+---+
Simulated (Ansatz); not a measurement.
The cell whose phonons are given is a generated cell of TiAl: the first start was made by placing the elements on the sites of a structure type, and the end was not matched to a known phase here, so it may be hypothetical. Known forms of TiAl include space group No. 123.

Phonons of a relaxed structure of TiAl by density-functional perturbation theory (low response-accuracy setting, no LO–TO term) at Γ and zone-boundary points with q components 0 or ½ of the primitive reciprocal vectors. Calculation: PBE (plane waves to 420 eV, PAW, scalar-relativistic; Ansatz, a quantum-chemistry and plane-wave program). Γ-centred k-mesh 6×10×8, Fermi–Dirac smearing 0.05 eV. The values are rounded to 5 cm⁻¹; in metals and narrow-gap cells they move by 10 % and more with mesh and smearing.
+---+

Work instruction ▸ Output the full listing. Match it exactly.

Exercise output ▸
Simulated (Ansatz); not a measurement.
The cell whose phonons are given is a generated cell of TiAl: the first start was made by placing the elements on the sites of a structure type, and the end was not matched to a known phase here, so it may be hypothetical. Known forms of TiAl include space group No. 123.

Phonons of a relaxed structure of TiAl by density-functional perturbation theory (low response-accuracy setting, no LO–TO term) at Γ and zone-boundary points with q components 0 or ½ of the primitive reciprocal vectors. Calculation: PBE (plane waves to 420 eV, PAW, scalar-relativistic; Ansatz, a quantum-chemistry and plane-wave program). Γ-centred k-mesh 6×10×8, Fermi–Dirac smearing 0.05 eV. The values are rounded to 5 cm⁻¹; in metals and narrow-gap cells they move by 10 % and more with mesh and smearing.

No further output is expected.